[TASK ITEM]
Only an exact copy of the entries will serve as the answer.

[ENTRIES PROVIDED]
--

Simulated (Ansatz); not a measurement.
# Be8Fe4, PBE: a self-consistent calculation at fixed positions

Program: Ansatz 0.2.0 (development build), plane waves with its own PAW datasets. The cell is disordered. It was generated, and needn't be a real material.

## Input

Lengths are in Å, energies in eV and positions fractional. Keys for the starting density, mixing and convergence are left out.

--

[TASK RESULT]
Simulated (Ansatz); not a measurement.
# Be8Fe4, PBE: a self-consistent calculation at fixed positions

Program: Ansatz 0.2.0 (development build), plane waves with its own PAW datasets. The cell is disordered. It was generated, and needn't be a real material.

## Input

Lengths are in Å, energies in eV and positions fractional. Keys for the starting density, mixing and convergence are left out.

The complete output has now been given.